• [WORK ITEM]:
Lift out, unaltered, the lines of the material below between the line holding "Below, planes, directions" and the line holding "What does the map show?", counting both.

• [EXERCISE DATA]:
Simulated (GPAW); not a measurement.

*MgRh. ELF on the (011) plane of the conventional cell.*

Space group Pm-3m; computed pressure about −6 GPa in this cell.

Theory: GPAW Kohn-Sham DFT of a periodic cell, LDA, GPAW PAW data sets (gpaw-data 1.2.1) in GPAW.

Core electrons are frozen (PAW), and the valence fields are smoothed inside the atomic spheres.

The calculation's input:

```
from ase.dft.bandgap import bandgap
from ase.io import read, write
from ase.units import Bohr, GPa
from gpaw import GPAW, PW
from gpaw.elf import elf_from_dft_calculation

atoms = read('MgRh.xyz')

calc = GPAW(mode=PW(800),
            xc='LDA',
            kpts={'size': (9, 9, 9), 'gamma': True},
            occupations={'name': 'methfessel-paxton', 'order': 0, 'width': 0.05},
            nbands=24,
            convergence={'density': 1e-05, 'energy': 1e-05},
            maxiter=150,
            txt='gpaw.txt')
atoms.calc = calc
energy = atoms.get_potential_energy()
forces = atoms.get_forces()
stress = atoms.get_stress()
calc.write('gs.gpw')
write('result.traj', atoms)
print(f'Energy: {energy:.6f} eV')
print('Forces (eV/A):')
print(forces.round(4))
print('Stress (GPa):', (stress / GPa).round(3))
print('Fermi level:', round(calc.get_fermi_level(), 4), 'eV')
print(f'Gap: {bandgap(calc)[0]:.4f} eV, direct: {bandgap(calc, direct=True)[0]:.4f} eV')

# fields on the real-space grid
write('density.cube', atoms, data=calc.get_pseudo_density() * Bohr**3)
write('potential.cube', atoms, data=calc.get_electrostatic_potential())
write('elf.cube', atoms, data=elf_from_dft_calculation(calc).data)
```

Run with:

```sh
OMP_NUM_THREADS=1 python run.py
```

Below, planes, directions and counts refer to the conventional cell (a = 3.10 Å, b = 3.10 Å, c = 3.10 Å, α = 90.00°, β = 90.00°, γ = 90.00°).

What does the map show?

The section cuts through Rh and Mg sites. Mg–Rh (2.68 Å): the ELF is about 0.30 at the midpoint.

• [RESPONSE BOX]:
Below, planes, directions and counts refer to the conventional cell (a = 3.10 Å, b = 3.10 Å, c = 3.10 Å, α = 90.00°, β = 90.00°, γ = 90.00°).

What does the map show?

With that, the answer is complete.